-------- Given entries --------

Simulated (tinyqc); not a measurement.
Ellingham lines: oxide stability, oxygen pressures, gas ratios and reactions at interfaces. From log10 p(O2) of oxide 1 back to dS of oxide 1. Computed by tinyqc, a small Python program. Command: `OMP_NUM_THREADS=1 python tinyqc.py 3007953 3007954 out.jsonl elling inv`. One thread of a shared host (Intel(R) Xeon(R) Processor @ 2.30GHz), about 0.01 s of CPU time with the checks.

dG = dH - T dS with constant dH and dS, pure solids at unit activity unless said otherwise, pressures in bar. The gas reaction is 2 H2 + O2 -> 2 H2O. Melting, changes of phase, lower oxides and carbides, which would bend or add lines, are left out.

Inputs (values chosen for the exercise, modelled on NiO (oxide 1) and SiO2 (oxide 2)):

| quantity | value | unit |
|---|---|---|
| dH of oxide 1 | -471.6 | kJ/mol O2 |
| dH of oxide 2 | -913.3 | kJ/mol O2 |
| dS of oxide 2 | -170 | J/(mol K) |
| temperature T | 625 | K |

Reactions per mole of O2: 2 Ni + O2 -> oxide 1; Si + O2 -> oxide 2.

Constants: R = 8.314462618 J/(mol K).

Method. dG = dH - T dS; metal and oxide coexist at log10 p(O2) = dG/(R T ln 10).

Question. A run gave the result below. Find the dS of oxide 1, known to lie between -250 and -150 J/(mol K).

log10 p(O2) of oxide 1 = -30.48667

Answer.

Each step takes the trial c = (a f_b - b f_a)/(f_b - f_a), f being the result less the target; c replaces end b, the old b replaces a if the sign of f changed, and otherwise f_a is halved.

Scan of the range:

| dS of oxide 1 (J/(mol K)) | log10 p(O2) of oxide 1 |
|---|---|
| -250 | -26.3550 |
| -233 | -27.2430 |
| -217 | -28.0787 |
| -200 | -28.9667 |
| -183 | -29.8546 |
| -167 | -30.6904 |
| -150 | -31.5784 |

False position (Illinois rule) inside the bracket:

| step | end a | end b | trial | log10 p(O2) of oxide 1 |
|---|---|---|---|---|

--------

▶ Required action:
Return the entries exactly through the "dG = dH - T dS with" line.

▶ Task answer:
Simulated (tinyqc); not a measurement.
Ellingham lines: oxide stability, oxygen pressures, gas ratios and reactions at interfaces. From log10 p(O2) of oxide 1 back to dS of oxide 1. Computed by tinyqc, a small Python program. Command: `OMP_NUM_THREADS=1 python tinyqc.py 3007953 3007954 out.jsonl elling inv`. One thread of a shared host (Intel(R) Xeon(R) Processor @ 2.30GHz), about 0.01 s of CPU time with the checks.

dG = dH - T dS with constant dH and dS, pure solids at unit activity unless said otherwise, pressures in bar. The gas reaction is 2 H2 + O2 -> 2 H2O. Melting, changes of phase, lower oxides and carbides, which would bend or add lines, are left out.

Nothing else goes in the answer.